##### Given data #####

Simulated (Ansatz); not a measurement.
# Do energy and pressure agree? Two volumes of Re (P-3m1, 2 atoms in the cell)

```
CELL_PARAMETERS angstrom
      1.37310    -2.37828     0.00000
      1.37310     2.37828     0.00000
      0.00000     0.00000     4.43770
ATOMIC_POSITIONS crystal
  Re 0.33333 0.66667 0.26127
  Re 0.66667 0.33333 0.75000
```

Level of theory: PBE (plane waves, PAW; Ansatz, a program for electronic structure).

#####

• _Action item_: Restate each record above exactly, leaving nothing out.

• _Problem solution_:
Simulated (Ansatz); not a measurement.
# Do energy and pressure agree? Two volumes of Re (P-3m1, 2 atoms in the cell)

```
CELL_PARAMETERS angstrom
      1.37310    -2.37828     0.00000
      1.37310     2.37828     0.00000
      0.00000     0.00000     4.43770
ATOMIC_POSITIONS crystal
  Re 0.33333 0.66667 0.26127
  Re 0.66667 0.33333 0.75000
```

Level of theory: PBE (plane waves, PAW; Ansatz, a program for electronic structure).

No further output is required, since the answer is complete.